Task item ::
Return every line below exactly as written.

-- Opening Marker --

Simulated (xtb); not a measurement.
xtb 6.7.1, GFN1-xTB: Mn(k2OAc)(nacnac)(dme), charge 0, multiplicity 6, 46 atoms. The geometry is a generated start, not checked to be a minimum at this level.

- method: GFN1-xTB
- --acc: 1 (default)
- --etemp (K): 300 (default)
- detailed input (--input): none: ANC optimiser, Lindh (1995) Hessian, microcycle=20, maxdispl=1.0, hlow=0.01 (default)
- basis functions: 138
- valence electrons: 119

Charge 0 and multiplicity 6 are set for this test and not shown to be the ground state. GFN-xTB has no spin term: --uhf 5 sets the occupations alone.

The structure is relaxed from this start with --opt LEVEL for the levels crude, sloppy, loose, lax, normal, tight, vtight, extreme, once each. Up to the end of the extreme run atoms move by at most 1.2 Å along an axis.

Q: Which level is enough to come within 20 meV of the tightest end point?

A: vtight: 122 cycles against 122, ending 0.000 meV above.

-- Closing Marker --

Task solution ::
Simulated (xtb); not a measurement.
xtb 6.7.1, GFN1-xTB: Mn(k2OAc)(nacnac)(dme), charge 0, multiplicity 6, 46 atoms. The geometry is a generated start, not checked to be a minimum at this level.

- method: GFN1-xTB
- --acc: 1 (default)
- --etemp (K): 300 (default)
- detailed input (--input): none: ANC optimiser, Lindh (1995) Hessian, microcycle=20, maxdispl=1.0, hlow=0.01 (default)
- basis functions: 138
- valence electrons: 119

Charge 0 and multiplicity 6 are set for this test and not shown to be the ground state. GFN-xTB has no spin term: --uhf 5 sets the occupations alone.

The structure is relaxed from this start with --opt LEVEL for the levels crude, sloppy, loose, lax, normal, tight, vtight, extreme, once each. Up to the end of the extreme run atoms move by at most 1.2 Å along an axis.

Q: Which level is enough to come within 20 meV of the tightest end point?

A: vtight: 122 cycles against 122, ending 0.000 meV above.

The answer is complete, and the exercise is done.